**Task item:**
Retype each of the entries below exactly as written.

== Recorded data

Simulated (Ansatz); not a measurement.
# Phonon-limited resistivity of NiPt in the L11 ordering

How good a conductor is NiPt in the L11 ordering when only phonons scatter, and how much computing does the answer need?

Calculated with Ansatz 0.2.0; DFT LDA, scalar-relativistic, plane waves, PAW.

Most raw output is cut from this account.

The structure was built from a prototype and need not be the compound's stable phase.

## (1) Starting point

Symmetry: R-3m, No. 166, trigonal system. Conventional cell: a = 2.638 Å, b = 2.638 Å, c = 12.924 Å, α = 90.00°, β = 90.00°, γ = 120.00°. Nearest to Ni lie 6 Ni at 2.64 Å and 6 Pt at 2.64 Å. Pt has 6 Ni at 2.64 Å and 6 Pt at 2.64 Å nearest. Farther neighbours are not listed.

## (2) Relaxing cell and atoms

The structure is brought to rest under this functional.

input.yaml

====

**Task result:**
Simulated (Ansatz); not a measurement.
# Phonon-limited resistivity of NiPt in the L11 ordering

How good a conductor is NiPt in the L11 ordering when only phonons scatter, and how much computing does the answer need?

Calculated with Ansatz 0.2.0; DFT LDA, scalar-relativistic, plane waves, PAW.

Most raw output is cut from this account.

The structure was built from a prototype and need not be the compound's stable phase.

## (1) Starting point

Symmetry: R-3m, No. 166, trigonal system. Conventional cell: a = 2.638 Å, b = 2.638 Å, c = 12.924 Å, α = 90.00°, β = 90.00°, γ = 120.00°. Nearest to Ni lie 6 Ni at 2.64 Å and 6 Pt at 2.64 Å. Pt has 6 Ni at 2.64 Å and 6 Pt at 2.64 Å nearest. Farther neighbours are not listed.

## (2) Relaxing cell and atoms

The structure is brought to rest under this functional.

input.yaml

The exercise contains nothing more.